— Task item —
Beginning at the top of the material, repeat each line exactly, and stop once the line with "### 1 The atom as given" has been written.

►
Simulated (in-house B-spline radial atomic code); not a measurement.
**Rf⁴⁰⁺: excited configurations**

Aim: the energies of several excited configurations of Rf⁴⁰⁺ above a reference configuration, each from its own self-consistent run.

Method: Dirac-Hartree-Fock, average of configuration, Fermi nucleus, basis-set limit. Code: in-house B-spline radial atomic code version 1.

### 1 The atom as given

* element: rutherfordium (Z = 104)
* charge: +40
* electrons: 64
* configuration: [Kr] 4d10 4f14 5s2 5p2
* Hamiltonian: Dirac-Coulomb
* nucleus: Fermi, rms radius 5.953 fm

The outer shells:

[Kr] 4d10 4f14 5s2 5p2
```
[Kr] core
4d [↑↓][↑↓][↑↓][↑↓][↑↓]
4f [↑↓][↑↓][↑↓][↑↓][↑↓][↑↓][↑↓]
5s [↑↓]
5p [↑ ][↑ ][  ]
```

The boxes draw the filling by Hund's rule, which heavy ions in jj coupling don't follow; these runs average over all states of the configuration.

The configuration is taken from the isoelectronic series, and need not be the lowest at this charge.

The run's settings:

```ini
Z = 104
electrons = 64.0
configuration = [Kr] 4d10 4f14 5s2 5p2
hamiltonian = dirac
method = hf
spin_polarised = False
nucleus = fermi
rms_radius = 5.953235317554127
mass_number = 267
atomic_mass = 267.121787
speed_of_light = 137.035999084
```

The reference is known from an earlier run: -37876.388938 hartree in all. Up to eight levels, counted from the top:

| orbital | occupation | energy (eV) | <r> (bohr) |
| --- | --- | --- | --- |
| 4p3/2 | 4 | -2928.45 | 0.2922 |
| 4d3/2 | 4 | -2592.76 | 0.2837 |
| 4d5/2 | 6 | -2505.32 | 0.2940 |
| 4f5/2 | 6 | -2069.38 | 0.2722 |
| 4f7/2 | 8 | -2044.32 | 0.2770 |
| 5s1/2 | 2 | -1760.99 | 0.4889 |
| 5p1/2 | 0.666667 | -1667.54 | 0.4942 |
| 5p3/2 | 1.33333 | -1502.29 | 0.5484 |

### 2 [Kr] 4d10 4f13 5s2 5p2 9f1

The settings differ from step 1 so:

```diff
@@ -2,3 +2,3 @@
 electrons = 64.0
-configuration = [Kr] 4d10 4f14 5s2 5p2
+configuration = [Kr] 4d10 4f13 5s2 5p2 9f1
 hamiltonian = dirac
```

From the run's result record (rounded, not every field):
◄

— Expected answer —
Simulated (in-house B-spline radial atomic code); not a measurement.
**Rf⁴⁰⁺: excited configurations**

Aim: the energies of several excited configurations of Rf⁴⁰⁺ above a reference configuration, each from its own self-consistent run.

Method: Dirac-Hartree-Fock, average of configuration, Fermi nucleus, basis-set limit. Code: in-house B-spline radial atomic code version 1.

### 1 The atom as given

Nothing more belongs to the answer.